Extracted records:
>>>>>

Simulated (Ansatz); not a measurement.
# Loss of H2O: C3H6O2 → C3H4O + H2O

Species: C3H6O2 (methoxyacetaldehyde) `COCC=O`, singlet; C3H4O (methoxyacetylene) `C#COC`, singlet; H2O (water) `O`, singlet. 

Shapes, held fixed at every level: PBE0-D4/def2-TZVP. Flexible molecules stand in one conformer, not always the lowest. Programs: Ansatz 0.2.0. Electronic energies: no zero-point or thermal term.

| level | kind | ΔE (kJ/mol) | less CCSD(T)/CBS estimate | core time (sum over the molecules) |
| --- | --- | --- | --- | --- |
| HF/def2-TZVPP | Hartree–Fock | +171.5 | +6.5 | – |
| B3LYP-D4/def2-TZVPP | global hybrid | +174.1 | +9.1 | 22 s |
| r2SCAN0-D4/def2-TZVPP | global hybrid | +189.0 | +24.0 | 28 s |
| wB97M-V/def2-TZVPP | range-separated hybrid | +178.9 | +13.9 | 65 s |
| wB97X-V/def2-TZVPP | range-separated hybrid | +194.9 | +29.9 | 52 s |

<<<<<

Required action: Return the full material exactly.

Written response:
Simulated (Ansatz); not a measurement.
# Loss of H2O: C3H6O2 → C3H4O + H2O

Species: C3H6O2 (methoxyacetaldehyde) `COCC=O`, singlet; C3H4O (methoxyacetylene) `C#COC`, singlet; H2O (water) `O`, singlet. 

Shapes, held fixed at every level: PBE0-D4/def2-TZVP. Flexible molecules stand in one conformer, not always the lowest. Programs: Ansatz 0.2.0. Electronic energies: no zero-point or thermal term.

| level | kind | ΔE (kJ/mol) | less CCSD(T)/CBS estimate | core time (sum over the molecules) |
| --- | --- | --- | --- | --- |
| HF/def2-TZVPP | Hartree–Fock | +171.5 | +6.5 | – |
| B3LYP-D4/def2-TZVPP | global hybrid | +174.1 | +9.1 | 22 s |
| r2SCAN0-D4/def2-TZVPP | global hybrid | +189.0 | +24.0 | 28 s |
| wB97M-V/def2-TZVPP | range-separated hybrid | +178.9 | +13.9 | 65 s |
| wB97X-V/def2-TZVPP | range-separated hybrid | +194.9 | +29.9 | 52 s |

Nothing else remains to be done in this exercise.